• REQUIREMENT
Reproduce, character for character, the entries from their opening line through the line with "Wanted: the relaxed".

++++++
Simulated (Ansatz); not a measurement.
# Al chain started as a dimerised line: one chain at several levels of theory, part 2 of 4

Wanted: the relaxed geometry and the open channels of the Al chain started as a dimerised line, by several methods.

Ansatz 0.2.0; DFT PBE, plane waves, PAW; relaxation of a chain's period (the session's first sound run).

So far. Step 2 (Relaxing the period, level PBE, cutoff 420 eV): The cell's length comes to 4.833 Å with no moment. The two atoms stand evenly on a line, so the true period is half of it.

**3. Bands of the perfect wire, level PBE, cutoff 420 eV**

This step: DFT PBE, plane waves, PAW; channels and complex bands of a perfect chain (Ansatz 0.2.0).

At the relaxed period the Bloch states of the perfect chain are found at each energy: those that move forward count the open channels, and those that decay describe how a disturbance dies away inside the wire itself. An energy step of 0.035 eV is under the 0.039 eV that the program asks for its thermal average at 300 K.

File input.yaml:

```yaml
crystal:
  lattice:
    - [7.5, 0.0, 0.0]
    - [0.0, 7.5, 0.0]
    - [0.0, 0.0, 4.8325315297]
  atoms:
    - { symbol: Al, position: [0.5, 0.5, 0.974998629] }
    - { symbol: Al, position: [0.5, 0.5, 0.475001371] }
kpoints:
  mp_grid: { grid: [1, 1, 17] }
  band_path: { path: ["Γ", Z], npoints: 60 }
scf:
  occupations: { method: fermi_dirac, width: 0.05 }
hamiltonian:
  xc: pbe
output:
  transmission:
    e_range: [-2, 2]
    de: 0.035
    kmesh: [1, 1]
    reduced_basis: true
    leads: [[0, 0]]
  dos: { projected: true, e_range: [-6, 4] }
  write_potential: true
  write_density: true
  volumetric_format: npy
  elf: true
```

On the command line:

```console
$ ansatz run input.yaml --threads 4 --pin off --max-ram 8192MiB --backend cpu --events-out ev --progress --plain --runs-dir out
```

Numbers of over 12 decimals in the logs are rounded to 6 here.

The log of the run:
++++++

• YOUR SOLUTION
Simulated (Ansatz); not a measurement.
# Al chain started as a dimerised line: one chain at several levels of theory, part 2 of 4

Wanted: the relaxed geometry and the open channels of the Al chain started as a dimerised line, by several methods.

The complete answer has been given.